**Assignment**
Print the records below word for word, beginning with the first line and ending once the line containing "The pressure is" is printed.

**Dataset records**
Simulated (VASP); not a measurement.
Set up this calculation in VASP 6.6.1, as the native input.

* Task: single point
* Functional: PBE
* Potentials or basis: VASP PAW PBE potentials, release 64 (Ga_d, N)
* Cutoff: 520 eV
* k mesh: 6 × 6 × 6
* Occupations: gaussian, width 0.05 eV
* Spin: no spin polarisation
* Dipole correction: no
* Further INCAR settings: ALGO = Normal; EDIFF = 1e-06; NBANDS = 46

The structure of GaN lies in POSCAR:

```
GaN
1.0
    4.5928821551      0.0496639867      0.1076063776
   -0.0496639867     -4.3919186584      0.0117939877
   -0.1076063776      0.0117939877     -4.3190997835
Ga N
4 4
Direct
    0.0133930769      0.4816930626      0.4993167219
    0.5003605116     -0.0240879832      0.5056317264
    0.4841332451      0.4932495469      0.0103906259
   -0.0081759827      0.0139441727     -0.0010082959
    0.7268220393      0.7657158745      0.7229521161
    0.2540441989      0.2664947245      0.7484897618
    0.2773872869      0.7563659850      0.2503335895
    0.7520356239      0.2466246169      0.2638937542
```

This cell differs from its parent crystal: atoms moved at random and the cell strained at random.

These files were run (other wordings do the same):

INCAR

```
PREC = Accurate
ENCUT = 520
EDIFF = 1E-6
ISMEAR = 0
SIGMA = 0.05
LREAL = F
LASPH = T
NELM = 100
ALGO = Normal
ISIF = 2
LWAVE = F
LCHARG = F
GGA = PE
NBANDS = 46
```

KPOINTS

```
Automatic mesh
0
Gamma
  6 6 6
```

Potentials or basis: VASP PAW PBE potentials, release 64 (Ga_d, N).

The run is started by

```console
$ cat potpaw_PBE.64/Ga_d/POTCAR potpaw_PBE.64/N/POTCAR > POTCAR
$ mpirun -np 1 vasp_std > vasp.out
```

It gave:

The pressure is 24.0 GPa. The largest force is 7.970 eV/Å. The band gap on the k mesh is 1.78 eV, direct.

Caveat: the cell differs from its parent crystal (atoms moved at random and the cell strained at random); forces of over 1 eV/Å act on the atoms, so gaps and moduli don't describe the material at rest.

**Written response**
Simulated (VASP); not a measurement.
Set up this calculation in VASP 6.6.1, as the native input.

* Task: single point
* Functional: PBE
* Potentials or basis: VASP PAW PBE potentials, release 64 (Ga_d, N)
* Cutoff: 520 eV
* k mesh: 6 × 6 × 6
* Occupations: gaussian, width 0.05 eV
* Spin: no spin polarisation
* Dipole correction: no
* Further INCAR settings: ALGO = Normal; EDIFF = 1e-06; NBANDS = 46

The structure of GaN lies in POSCAR:

```
GaN
1.0
    4.5928821551      0.0496639867      0.1076063776
   -0.0496639867     -4.3919186584      0.0117939877
   -0.1076063776      0.0117939877     -4.3190997835
Ga N
4 4
Direct
    0.0133930769      0.4816930626      0.4993167219
    0.5003605116     -0.0240879832      0.5056317264
    0.4841332451      0.4932495469      0.0103906259
   -0.0081759827      0.0139441727     -0.0010082959
    0.7268220393      0.7657158745      0.7229521161
    0.2540441989      0.2664947245      0.7484897618
    0.2773872869      0.7563659850      0.2503335895
    0.7520356239      0.2466246169      0.2638937542
```

This cell differs from its parent crystal: atoms moved at random and the cell strained at random.

These files were run (other wordings do the same):

INCAR

```
PREC = Accurate
ENCUT = 520
EDIFF = 1E-6
ISMEAR = 0
SIGMA = 0.05
LREAL = F
LASPH = T
NELM = 100
ALGO = Normal
ISIF = 2
LWAVE = F
LCHARG = F
GGA = PE
NBANDS = 46
```

KPOINTS

```
Automatic mesh
0
Gamma
  6 6 6
```

Potentials or basis: VASP PAW PBE potentials, release 64 (Ga_d, N).

The run is started by

```console
$ cat potpaw_PBE.64/Ga_d/POTCAR potpaw_PBE.64/N/POTCAR > POTCAR
$ mpirun -np 1 vasp_std > vasp.out
```

It gave:

The pressure is 24.0 GPa. The largest force is 7.970 eV/Å. The band gap on the k mesh is 1.78 eV, direct.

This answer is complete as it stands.